++++ THE DATA
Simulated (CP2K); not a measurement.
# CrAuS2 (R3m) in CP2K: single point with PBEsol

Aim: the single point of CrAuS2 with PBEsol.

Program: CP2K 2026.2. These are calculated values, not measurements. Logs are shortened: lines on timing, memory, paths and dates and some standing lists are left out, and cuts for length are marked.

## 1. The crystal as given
++++++++

**TASK ITEM:**
Quote all of the entries exactly as they appear.

**TASK ANSWER:**
Simulated (CP2K); not a measurement.
# CrAuS2 (R3m) in CP2K: single point with PBEsol

Aim: the single point of CrAuS2 with PBEsol.

Program: CP2K 2026.2. These are calculated values, not measurements. Logs are shortened: lines on timing, memory, paths and dates and some standing lists are left out, and cuts for length are marked.

## 1. The crystal as given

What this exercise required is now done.